Would you give all of the records again, exactly as they read?

──────── SOURCE MATERIAL

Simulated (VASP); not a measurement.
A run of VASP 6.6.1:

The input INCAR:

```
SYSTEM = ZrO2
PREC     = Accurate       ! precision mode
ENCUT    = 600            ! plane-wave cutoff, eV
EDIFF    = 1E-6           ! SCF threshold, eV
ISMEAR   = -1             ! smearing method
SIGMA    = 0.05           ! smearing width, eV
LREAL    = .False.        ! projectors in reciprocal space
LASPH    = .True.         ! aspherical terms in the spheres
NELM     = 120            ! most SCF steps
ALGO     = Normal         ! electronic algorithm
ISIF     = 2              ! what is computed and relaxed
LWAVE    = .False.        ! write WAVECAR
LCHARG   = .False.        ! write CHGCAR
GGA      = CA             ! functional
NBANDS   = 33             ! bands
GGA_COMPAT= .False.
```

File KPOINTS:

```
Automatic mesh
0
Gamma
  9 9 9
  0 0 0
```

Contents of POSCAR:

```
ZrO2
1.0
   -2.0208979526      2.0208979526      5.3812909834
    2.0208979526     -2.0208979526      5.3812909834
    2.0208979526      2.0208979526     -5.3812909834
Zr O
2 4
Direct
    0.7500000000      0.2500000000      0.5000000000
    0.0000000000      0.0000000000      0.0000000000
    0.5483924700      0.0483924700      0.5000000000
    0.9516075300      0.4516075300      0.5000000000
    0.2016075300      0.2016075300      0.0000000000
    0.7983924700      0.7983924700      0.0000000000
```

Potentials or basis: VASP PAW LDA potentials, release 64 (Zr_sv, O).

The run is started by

────────────────

### TASK SOLUTION
Simulated (VASP); not a measurement.
A run of VASP 6.6.1:

The input INCAR:

```
SYSTEM = ZrO2
PREC     = Accurate       ! precision mode
ENCUT    = 600            ! plane-wave cutoff, eV
EDIFF    = 1E-6           ! SCF threshold, eV
ISMEAR   = -1             ! smearing method
SIGMA    = 0.05           ! smearing width, eV
LREAL    = .False.        ! projectors in reciprocal space
LASPH    = .True.         ! aspherical terms in the spheres
NELM     = 120            ! most SCF steps
ALGO     = Normal         ! electronic algorithm
ISIF     = 2              ! what is computed and relaxed
LWAVE    = .False.        ! write WAVECAR
LCHARG   = .False.        ! write CHGCAR
GGA      = CA             ! functional
NBANDS   = 33             ! bands
GGA_COMPAT= .False.
```

File KPOINTS:

```
Automatic mesh
0
Gamma
  9 9 9
  0 0 0
```

Contents of POSCAR:

```
ZrO2
1.0
   -2.0208979526      2.0208979526      5.3812909834
    2.0208979526     -2.0208979526      5.3812909834
    2.0208979526      2.0208979526     -5.3812909834
Zr O
2 4
Direct
    0.7500000000      0.2500000000      0.5000000000
    0.0000000000      0.0000000000      0.0000000000
    0.5483924700      0.0483924700      0.5000000000
    0.9516075300      0.4516075300      0.5000000000
    0.2016075300      0.2016075300      0.0000000000
    0.7983924700      0.7983924700      0.0000000000
```

Potentials or basis: VASP PAW LDA potentials, release 64 (Zr_sv, O).

The run is started by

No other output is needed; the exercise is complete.